-------- RECORDS SHOWN --------

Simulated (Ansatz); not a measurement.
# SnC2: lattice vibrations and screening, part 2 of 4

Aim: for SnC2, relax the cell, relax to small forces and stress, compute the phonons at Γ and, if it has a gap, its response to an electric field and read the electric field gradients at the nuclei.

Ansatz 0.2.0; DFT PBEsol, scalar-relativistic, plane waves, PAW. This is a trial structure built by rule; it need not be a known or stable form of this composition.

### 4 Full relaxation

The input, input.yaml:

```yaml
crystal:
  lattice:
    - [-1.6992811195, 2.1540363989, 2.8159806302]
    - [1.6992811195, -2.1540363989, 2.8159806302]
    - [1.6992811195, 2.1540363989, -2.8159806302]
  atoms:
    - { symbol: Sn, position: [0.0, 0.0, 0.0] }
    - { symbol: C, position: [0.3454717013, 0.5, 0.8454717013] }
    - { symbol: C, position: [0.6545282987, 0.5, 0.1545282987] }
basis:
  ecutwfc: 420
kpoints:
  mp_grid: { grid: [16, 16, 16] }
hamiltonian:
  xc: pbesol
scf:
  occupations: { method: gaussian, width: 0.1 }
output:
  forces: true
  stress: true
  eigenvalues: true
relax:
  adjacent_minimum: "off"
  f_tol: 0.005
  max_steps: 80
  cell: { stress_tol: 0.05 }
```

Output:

--------

Your answer must be the lines from the first line of the records through the line containing "Aim: for SnC2, relax", copied exactly.

Simulated (Ansatz); not a measurement.
# SnC2: lattice vibrations and screening, part 2 of 4

Aim: for SnC2, relax the cell, relax to small forces and stress, compute the phonons at Γ and, if it has a gap, its response to an electric field and read the electric field gradients at the nuclei.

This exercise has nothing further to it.